■ **Activity**
Reproduce exactly, and only, the lines running from the start of the entries below to the line containing "Method: Kohn-Sham DFT".

-- Listed entries follows --

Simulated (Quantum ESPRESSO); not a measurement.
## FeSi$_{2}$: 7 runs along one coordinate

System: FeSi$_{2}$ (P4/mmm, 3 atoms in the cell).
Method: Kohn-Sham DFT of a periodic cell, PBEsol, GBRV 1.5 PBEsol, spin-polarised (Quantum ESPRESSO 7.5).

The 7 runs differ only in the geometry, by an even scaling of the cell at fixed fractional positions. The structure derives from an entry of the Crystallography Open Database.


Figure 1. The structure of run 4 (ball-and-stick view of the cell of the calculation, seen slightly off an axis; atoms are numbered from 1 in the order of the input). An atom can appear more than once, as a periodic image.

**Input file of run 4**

-- Listed entries concluded --

■ **Exercise answer**
Simulated (Quantum ESPRESSO); not a measurement.
## FeSi$_{2}$: 7 runs along one coordinate

System: FeSi$_{2}$ (P4/mmm, 3 atoms in the cell).
Method: Kohn-Sham DFT of a periodic cell, PBEsol, GBRV 1.5 PBEsol, spin-polarised (Quantum ESPRESSO 7.5).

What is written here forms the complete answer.